**Assigned task**.
Go from the first line below to the one with "- system: FrO⁺." and print each line exactly.

*** Record extracts

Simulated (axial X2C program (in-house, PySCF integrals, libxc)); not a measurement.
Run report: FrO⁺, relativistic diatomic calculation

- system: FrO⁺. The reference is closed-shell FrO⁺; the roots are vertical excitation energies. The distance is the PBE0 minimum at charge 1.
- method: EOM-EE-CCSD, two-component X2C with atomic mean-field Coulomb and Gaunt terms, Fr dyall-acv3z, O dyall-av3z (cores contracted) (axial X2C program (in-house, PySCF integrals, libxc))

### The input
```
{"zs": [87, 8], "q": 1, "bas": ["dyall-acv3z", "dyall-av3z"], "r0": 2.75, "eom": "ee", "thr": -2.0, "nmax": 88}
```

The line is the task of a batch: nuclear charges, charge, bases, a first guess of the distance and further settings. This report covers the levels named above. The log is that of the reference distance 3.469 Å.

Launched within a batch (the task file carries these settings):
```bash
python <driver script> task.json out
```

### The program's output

******

**Written reply**.
Simulated (axial X2C program (in-house, PySCF integrals, libxc)); not a measurement.
Run report: FrO⁺, relativistic diatomic calculation

- system: FrO⁺. The reference is closed-shell FrO⁺; the roots are vertical excitation energies. The distance is the PBE0 minimum at charge 1.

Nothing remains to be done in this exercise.